When you reach the line containing "The layer is" in the records below, start copying exactly, and stop once you have copied the line containing "- 4 / 4, thickness (Å): 5.00".

- [Extracted material]
┌────────

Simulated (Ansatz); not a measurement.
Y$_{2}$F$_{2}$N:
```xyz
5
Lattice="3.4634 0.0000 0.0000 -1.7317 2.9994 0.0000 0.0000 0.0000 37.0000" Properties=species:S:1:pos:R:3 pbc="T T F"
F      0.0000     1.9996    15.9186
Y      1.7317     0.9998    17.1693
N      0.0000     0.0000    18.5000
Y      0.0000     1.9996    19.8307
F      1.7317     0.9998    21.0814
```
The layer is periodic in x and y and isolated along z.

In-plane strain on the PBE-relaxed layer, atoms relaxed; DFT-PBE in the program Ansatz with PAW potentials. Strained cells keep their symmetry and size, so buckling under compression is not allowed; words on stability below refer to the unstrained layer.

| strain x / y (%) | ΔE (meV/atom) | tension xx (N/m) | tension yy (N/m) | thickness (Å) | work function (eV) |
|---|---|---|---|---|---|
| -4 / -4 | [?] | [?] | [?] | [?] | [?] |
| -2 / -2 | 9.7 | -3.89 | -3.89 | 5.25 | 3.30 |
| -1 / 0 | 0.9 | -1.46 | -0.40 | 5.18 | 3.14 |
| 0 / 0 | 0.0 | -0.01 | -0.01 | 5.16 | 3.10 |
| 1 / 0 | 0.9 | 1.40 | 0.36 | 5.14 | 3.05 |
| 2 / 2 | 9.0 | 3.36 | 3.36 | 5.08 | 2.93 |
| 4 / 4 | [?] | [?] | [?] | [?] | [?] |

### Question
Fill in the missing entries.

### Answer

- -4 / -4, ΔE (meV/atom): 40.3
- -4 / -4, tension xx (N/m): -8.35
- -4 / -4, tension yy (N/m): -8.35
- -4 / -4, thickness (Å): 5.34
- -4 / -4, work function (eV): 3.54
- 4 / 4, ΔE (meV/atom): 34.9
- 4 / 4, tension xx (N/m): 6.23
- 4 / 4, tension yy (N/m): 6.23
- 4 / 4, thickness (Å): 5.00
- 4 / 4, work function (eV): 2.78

└────────

- [Task output]
The layer is periodic in x and y and isolated along z.

In-plane strain on the PBE-relaxed layer, atoms relaxed; DFT-PBE in the program Ansatz with PAW potentials. Strained cells keep their symmetry and size, so buckling under compression is not allowed; words on stability below refer to the unstrained layer.

| strain x / y (%) | ΔE (meV/atom) | tension xx (N/m) | tension yy (N/m) | thickness (Å) | work function (eV) |
|---|---|---|---|---|---|
| -4 / -4 | [?] | [?] | [?] | [?] | [?] |
| -2 / -2 | 9.7 | -3.89 | -3.89 | 5.25 | 3.30 |
| -1 / 0 | 0.9 | -1.46 | -0.40 | 5.18 | 3.14 |
| 0 / 0 | 0.0 | -0.01 | -0.01 | 5.16 | 3.10 |
| 1 / 0 | 0.9 | 1.40 | 0.36 | 5.14 | 3.05 |
| 2 / 2 | 9.0 | 3.36 | 3.36 | 5.08 | 2.93 |
| 4 / 4 | [?] | [?] | [?] | [?] | [?] |

### Question
Fill in the missing entries.

### Answer

- -4 / -4, ΔE (meV/atom): 40.3
- -4 / -4, tension xx (N/m): -8.35
- -4 / -4, tension yy (N/m): -8.35
- -4 / -4, thickness (Å): 5.34
- -4 / -4, work function (eV): 3.54
- 4 / 4, ΔE (meV/atom): 34.9
- 4 / 4, tension xx (N/m): 6.23
- 4 / 4, tension yy (N/m): 6.23
- 4 / 4, thickness (Å): 5.00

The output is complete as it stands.